▶ _Data supplied_:
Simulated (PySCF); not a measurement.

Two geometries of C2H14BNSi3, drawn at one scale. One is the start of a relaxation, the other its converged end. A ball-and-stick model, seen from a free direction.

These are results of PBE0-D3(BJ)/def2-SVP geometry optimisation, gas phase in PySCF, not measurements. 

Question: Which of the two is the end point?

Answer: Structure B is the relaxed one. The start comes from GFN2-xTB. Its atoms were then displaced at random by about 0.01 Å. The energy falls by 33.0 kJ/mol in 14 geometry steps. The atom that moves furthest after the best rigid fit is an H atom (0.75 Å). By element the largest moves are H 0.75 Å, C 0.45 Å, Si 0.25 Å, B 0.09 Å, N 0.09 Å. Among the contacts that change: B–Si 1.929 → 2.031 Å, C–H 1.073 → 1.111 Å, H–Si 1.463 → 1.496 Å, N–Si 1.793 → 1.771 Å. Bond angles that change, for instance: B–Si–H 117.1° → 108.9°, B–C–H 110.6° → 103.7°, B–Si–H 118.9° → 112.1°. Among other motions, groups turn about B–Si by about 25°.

▶ _Work task_:
The range runs from the line above containing "Two geometries of" to the line containing "Question: Which of the two is the end point?", inclusive. Restate those lines word for word and no others.

▶ _Answer space_:
Two geometries of C2H14BNSi3, drawn at one scale. One is the start of a relaxation, the other its converged end. A ball-and-stick model, seen from a free direction.

These are results of PBE0-D3(BJ)/def2-SVP geometry optimisation, gas phase in PySCF, not measurements. 

Question: Which of the two is the end point?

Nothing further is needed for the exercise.